Each line below should be restated exactly, with nothing dropped.

· · · · · · ·

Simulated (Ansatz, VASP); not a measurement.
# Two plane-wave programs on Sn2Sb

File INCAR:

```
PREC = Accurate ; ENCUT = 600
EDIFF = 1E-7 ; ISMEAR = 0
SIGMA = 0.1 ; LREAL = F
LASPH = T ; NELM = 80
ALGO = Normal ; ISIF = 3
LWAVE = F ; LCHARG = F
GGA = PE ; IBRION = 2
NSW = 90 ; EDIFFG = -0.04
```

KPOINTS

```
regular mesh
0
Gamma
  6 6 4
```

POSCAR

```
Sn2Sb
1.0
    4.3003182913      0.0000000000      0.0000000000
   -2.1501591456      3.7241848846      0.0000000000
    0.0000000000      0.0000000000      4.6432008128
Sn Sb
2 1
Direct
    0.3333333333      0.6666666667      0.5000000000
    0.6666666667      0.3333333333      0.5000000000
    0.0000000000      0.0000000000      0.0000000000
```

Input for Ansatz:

· · · · · · ·

> Exercise answer:
Simulated (Ansatz, VASP); not a measurement.
# Two plane-wave programs on Sn2Sb

File INCAR:

```
PREC = Accurate ; ENCUT = 600
EDIFF = 1E-7 ; ISMEAR = 0
SIGMA = 0.1 ; LREAL = F
LASPH = T ; NELM = 80
ALGO = Normal ; ISIF = 3
LWAVE = F ; LCHARG = F
GGA = PE ; IBRION = 2
NSW = 90 ; EDIFFG = -0.04
```

KPOINTS

```
regular mesh
0
Gamma
  6 6 4
```

POSCAR

```
Sn2Sb
1.0
    4.3003182913      0.0000000000      0.0000000000
   -2.1501591456      3.7241848846      0.0000000000
    0.0000000000      0.0000000000      4.6432008128
Sn Sb
2 1
Direct
    0.3333333333      0.6666666667      0.5000000000
    0.6666666667      0.3333333333      0.5000000000
    0.0000000000      0.0000000000      0.0000000000
```

Input for Ansatz:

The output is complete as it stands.